[Start of section]
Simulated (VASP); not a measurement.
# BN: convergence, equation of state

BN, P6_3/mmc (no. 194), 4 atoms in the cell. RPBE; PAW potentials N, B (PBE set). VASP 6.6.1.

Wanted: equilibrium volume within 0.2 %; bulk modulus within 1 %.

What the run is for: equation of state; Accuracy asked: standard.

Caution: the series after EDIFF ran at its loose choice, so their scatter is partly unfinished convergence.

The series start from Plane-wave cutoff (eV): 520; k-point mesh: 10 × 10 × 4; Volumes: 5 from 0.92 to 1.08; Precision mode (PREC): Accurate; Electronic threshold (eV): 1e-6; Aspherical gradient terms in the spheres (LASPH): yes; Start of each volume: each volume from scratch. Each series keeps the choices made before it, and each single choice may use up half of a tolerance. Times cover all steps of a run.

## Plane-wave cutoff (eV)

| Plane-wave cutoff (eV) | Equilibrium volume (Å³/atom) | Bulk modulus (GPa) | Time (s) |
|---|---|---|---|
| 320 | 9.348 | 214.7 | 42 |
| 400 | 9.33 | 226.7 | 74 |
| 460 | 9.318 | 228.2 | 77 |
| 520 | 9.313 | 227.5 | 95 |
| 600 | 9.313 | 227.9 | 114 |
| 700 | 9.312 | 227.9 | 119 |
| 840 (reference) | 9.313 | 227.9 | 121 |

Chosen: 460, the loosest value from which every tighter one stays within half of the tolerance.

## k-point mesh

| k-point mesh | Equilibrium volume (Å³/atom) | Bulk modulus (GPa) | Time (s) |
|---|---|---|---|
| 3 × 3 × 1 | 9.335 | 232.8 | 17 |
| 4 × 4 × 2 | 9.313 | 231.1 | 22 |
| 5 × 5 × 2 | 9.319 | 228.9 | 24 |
[End of section]

▶ **Required action**:
Please output the full listing, keeping every character the same.

▶ **Task solution**:
Simulated (VASP); not a measurement.
# BN: convergence, equation of state

BN, P6_3/mmc (no. 194), 4 atoms in the cell. RPBE; PAW potentials N, B (PBE set). VASP 6.6.1.

Wanted: equilibrium volume within 0.2 %; bulk modulus within 1 %.

What the run is for: equation of state; Accuracy asked: standard.

Caution: the series after EDIFF ran at its loose choice, so their scatter is partly unfinished convergence.

The series start from Plane-wave cutoff (eV): 520; k-point mesh: 10 × 10 × 4; Volumes: 5 from 0.92 to 1.08; Precision mode (PREC): Accurate; Electronic threshold (eV): 1e-6; Aspherical gradient terms in the spheres (LASPH): yes; Start of each volume: each volume from scratch. Each series keeps the choices made before it, and each single choice may use up half of a tolerance. Times cover all steps of a run.

## Plane-wave cutoff (eV)

| Plane-wave cutoff (eV) | Equilibrium volume (Å³/atom) | Bulk modulus (GPa) | Time (s) |
|---|---|---|---|
| 320 | 9.348 | 214.7 | 42 |
| 400 | 9.33 | 226.7 | 74 |
| 460 | 9.318 | 228.2 | 77 |
| 520 | 9.313 | 227.5 | 95 |
| 600 | 9.313 | 227.9 | 114 |
| 700 | 9.312 | 227.9 | 119 |
| 840 (reference) | 9.313 | 227.9 | 121 |

Chosen: 460, the loosest value from which every tighter one stays within half of the tolerance.

## k-point mesh

| k-point mesh | Equilibrium volume (Å³/atom) | Bulk modulus (GPa) | Time (s) |
|---|---|---|---|
| 3 × 3 × 1 | 9.335 | 232.8 | 17 |
| 4 × 4 × 2 | 9.313 | 231.1 | 22 |
| 5 × 5 × 2 | 9.319 | 228.9 | 24 |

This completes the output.